◆ INPUT DATA ◆
************

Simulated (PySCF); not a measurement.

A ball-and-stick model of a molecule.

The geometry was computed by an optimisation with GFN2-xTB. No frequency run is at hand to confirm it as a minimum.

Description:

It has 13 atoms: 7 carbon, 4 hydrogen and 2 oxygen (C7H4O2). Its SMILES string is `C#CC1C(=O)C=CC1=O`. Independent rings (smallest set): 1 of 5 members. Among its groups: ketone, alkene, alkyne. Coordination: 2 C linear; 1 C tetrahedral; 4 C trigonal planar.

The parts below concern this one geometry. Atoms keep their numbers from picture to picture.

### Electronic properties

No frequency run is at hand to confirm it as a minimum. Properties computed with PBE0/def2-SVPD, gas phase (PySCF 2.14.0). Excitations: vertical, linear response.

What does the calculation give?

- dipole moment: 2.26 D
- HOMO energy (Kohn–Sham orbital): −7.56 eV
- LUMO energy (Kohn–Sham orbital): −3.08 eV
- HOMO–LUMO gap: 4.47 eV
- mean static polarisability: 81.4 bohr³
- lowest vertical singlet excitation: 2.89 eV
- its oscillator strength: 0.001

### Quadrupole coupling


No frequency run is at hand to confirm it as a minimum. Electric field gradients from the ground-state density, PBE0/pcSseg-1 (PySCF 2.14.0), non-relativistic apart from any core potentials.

************

◆ REQUIREMENT ◆
Every single record must be transcribed exactly as it stands.

◆ TASK RESPONSE ◆
Simulated (PySCF); not a measurement.

A ball-and-stick model of a molecule.

The geometry was computed by an optimisation with GFN2-xTB. No frequency run is at hand to confirm it as a minimum.

Description:

It has 13 atoms: 7 carbon, 4 hydrogen and 2 oxygen (C7H4O2). Its SMILES string is `C#CC1C(=O)C=CC1=O`. Independent rings (smallest set): 1 of 5 members. Among its groups: ketone, alkene, alkyne. Coordination: 2 C linear; 1 C tetrahedral; 4 C trigonal planar.

The parts below concern this one geometry. Atoms keep their numbers from picture to picture.

### Electronic properties

No frequency run is at hand to confirm it as a minimum. Properties computed with PBE0/def2-SVPD, gas phase (PySCF 2.14.0). Excitations: vertical, linear response.

What does the calculation give?

- dipole moment: 2.26 D
- HOMO energy (Kohn–Sham orbital): −7.56 eV
- LUMO energy (Kohn–Sham orbital): −3.08 eV
- HOMO–LUMO gap: 4.47 eV
- mean static polarisability: 81.4 bohr³
- lowest vertical singlet excitation: 2.89 eV
- its oscillator strength: 0.001

### Quadrupole coupling


No frequency run is at hand to confirm it as a minimum. Electric field gradients from the ground-state density, PBE0/pcSseg-1 (PySCF 2.14.0), non-relativistic apart from any core potentials.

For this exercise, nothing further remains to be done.